■ REQUIREMENT
Repeat every record exactly as given.

═══ RECORD SET

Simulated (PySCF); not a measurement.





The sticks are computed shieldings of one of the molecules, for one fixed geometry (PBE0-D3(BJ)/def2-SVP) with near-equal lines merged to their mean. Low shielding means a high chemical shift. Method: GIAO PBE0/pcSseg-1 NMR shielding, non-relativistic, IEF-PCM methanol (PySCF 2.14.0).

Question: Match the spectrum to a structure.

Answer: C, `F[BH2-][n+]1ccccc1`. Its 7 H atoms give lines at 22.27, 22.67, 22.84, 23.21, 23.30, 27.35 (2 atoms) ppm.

══════

■ TASK OUTPUT
Simulated (PySCF); not a measurement.





The sticks are computed shieldings of one of the molecules, for one fixed geometry (PBE0-D3(BJ)/def2-SVP) with near-equal lines merged to their mean. Low shielding means a high chemical shift. Method: GIAO PBE0/pcSseg-1 NMR shielding, non-relativistic, IEF-PCM methanol (PySCF 2.14.0).

Question: Match the spectrum to a structure.

Answer: C, `F[BH2-][n+]1ccccc1`. Its 7 H atoms give lines at 22.27, 22.67, 22.84, 23.21, 23.30, 27.35 (2 atoms) ppm.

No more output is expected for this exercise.